Task item. Each line below must be written out exactly as shown.

Dataset extract.
::::

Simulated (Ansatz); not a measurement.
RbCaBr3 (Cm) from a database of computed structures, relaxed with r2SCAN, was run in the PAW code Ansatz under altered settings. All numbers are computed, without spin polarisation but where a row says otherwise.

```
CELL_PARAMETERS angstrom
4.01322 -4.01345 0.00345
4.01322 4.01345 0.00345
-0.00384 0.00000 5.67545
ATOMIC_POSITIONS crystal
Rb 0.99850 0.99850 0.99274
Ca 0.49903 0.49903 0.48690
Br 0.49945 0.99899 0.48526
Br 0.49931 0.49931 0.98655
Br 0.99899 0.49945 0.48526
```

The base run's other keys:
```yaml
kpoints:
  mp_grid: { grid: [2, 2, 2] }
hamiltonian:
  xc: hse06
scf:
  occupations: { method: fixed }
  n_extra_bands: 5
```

::::

Answer box.
Simulated (Ansatz); not a measurement.
RbCaBr3 (Cm) from a database of computed structures, relaxed with r2SCAN, was run in the PAW code Ansatz under altered settings. All numbers are computed, without spin polarisation but where a row says otherwise.

```
CELL_PARAMETERS angstrom
4.01322 -4.01345 0.00345
4.01322 4.01345 0.00345
-0.00384 0.00000 5.67545
ATOMIC_POSITIONS crystal
Rb 0.99850 0.99850 0.99274
Ca 0.49903 0.49903 0.48690
Br 0.49945 0.99899 0.48526
Br 0.49931 0.49931 0.98655
Br 0.99899 0.49945 0.48526
```

The base run's other keys:
```yaml
kpoints:
  mp_grid: { grid: [2, 2, 2] }
hamiltonian:
  xc: hse06
scf:
  occupations: { method: fixed }
  n_extra_bands: 5
```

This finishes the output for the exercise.